• **DATA FOR REVIEW**
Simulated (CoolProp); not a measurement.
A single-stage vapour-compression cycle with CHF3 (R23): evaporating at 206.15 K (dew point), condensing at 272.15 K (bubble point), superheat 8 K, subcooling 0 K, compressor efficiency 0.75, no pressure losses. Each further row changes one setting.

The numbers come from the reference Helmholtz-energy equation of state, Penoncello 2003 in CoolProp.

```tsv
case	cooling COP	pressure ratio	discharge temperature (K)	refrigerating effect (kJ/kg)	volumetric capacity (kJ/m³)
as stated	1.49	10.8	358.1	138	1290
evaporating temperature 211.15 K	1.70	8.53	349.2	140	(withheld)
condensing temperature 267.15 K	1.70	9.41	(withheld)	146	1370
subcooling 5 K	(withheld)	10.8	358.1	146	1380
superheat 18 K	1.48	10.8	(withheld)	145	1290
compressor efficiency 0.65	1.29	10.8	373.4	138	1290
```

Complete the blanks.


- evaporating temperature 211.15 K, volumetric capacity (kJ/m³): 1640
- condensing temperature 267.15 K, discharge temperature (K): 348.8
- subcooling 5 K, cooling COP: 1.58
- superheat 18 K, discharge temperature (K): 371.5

• **ASSIGNMENT**
Transcribe the lines above between the line holding "Complete the blanks." and the line holding "- subcooling 5 K, cooling COP: 1.58", inclusive, exactly as they stand and with nothing added.

• **TASK OUTPUT**
Complete the blanks.


- evaporating temperature 211.15 K, volumetric capacity (kJ/m³): 1640
- condensing temperature 267.15 K, discharge temperature (K): 348.8
- subcooling 5 K, cooling COP: 1.58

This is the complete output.